+++ Recorded data +++

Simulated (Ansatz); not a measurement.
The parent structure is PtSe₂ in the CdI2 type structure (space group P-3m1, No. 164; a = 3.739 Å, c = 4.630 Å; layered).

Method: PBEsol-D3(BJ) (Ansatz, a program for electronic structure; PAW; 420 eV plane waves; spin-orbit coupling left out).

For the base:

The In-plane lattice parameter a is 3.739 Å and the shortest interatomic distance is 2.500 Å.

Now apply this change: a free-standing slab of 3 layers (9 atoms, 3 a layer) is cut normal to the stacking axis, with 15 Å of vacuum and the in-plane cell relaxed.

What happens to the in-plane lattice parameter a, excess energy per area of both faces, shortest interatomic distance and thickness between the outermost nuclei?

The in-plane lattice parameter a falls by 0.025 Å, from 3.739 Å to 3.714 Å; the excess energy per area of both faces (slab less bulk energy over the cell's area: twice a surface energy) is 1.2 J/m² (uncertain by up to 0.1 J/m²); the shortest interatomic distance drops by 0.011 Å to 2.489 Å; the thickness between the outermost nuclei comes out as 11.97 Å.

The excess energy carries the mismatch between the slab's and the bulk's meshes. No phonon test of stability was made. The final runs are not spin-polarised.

+++

Up to and including the line with "What happens to", write out the records above exactly, starting from their first line.

### Written reply
Simulated (Ansatz); not a measurement.
The parent structure is PtSe₂ in the CdI2 type structure (space group P-3m1, No. 164; a = 3.739 Å, c = 4.630 Å; layered).

Method: PBEsol-D3(BJ) (Ansatz, a program for electronic structure; PAW; 420 eV plane waves; spin-orbit coupling left out).

For the base:

The In-plane lattice parameter a is 3.739 Å and the shortest interatomic distance is 2.500 Å.

Now apply this change: a free-standing slab of 3 layers (9 atoms, 3 a layer) is cut normal to the stacking axis, with 15 Å of vacuum and the in-plane cell relaxed.

What happens to the in-plane lattice parameter a, excess energy per area of both faces, shortest interatomic distance and thickness between the outermost nuclei?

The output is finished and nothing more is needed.